◆ Brief
Word for word, set down every line of the entries below from the line with "Potentials or basis: VASP" to the line with "Task: Estimate the wall time of this run.", including both, and no other line.

◆ Material provided
──────

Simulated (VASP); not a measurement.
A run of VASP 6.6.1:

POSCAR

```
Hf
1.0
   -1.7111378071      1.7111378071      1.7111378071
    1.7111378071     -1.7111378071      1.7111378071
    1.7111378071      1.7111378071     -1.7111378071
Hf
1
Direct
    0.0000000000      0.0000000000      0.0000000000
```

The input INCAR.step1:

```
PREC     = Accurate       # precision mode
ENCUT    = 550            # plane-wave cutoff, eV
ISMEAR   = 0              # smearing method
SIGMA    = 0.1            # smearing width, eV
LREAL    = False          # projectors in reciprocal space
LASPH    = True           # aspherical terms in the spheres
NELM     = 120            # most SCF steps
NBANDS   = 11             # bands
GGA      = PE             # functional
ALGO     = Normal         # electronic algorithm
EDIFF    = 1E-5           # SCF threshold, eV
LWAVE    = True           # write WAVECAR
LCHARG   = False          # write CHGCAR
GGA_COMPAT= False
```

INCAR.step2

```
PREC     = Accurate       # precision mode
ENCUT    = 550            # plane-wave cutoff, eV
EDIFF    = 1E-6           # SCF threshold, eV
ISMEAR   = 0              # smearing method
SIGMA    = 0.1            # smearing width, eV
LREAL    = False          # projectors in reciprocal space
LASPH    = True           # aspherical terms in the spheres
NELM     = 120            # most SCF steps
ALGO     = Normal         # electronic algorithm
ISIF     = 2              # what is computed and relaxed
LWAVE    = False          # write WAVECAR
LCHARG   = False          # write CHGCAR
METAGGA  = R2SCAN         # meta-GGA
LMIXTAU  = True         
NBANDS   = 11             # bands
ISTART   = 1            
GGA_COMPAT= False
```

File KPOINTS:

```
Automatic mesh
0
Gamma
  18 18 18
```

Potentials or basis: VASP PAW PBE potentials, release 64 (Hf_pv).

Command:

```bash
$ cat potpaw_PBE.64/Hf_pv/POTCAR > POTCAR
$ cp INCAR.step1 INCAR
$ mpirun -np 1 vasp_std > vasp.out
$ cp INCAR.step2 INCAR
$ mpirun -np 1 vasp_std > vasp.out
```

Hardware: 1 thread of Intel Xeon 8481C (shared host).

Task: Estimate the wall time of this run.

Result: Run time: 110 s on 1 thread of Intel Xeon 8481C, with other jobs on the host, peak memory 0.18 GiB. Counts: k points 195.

──────

◆ Written reply
Potentials or basis: VASP PAW PBE potentials, release 64 (Hf_pv).

Command:

```bash
$ cat potpaw_PBE.64/Hf_pv/POTCAR > POTCAR
$ cp INCAR.step1 INCAR
$ mpirun -np 1 vasp_std > vasp.out
$ cp INCAR.step2 INCAR
$ mpirun -np 1 vasp_std > vasp.out
```

Hardware: 1 thread of Intel Xeon 8481C (shared host).

Task: Estimate the wall time of this run.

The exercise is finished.